---------- DATASET EXCERPTS ----------
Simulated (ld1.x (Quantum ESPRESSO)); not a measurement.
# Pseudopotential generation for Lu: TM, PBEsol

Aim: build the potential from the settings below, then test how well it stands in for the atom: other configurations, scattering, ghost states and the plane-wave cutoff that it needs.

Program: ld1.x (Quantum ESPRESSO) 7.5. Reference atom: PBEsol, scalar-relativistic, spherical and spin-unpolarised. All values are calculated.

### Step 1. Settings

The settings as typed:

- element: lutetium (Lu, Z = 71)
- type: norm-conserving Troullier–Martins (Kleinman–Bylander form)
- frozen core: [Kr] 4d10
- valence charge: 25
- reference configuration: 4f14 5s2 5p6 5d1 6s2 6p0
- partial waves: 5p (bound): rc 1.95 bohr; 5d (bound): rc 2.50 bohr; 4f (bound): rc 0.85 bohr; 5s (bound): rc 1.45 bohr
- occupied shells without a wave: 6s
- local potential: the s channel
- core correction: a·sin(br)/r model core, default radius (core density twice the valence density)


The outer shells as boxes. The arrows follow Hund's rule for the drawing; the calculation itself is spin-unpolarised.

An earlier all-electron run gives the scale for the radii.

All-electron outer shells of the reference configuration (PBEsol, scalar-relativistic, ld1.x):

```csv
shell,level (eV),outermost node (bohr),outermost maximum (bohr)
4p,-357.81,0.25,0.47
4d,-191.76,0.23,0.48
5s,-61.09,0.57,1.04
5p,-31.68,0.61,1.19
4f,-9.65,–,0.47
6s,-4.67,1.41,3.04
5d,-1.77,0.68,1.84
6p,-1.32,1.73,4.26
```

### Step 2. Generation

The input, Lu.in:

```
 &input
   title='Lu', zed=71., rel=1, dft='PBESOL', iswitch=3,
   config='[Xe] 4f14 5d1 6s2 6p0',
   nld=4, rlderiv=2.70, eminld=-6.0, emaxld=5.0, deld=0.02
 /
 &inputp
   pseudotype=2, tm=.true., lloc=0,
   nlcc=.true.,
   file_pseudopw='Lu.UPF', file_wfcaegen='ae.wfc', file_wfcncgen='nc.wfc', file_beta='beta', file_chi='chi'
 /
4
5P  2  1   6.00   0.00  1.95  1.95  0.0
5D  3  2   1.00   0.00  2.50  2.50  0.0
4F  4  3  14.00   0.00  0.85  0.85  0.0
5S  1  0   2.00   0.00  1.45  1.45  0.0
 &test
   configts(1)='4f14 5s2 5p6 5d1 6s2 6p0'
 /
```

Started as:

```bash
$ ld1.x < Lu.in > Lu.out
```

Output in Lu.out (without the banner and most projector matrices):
----------

:: REQUIRED ACTION ::
Starting at the first line of the material above, reproduce each line exactly up to and including the line with "Aim: build the".

:: YOUR SOLUTION ::
Simulated (ld1.x (Quantum ESPRESSO)); not a measurement.
# Pseudopotential generation for Lu: TM, PBEsol

Aim: build the potential from the settings below, then test how well it stands in for the atom: other configurations, scattering, ghost states and the plane-wave cutoff that it needs.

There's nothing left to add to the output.